#### The data:
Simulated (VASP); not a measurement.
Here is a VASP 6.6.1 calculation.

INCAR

#### Task item:
Return the material exactly as it stands.

#### Task output:
Simulated (VASP); not a measurement.
Here is a VASP 6.6.1 calculation.

INCAR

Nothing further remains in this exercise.